### EXERCISE
The entries that follow should be duplicated in full, without a single alteration.

### DATA SECTION
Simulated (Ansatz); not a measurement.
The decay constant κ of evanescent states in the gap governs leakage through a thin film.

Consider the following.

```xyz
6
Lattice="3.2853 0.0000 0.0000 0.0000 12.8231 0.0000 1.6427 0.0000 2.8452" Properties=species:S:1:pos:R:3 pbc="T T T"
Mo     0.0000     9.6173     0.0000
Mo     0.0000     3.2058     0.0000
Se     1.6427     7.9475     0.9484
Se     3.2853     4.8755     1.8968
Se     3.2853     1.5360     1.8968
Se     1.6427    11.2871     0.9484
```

### WRITTEN ANSWER
Simulated (Ansatz); not a measurement.
The decay constant κ of evanescent states in the gap governs leakage through a thin film.

Consider the following.

```xyz
6
Lattice="3.2853 0.0000 0.0000 0.0000 12.8231 0.0000 1.6427 0.0000 2.8452" Properties=species:S:1:pos:R:3 pbc="T T T"
Mo     0.0000     9.6173     0.0000
Mo     0.0000     3.2058     0.0000
Se     1.6427     7.9475     0.9484
Se     3.2853     4.8755     1.8968
Se     3.2853     1.5360     1.8968
Se     1.6427    11.2871     0.9484
```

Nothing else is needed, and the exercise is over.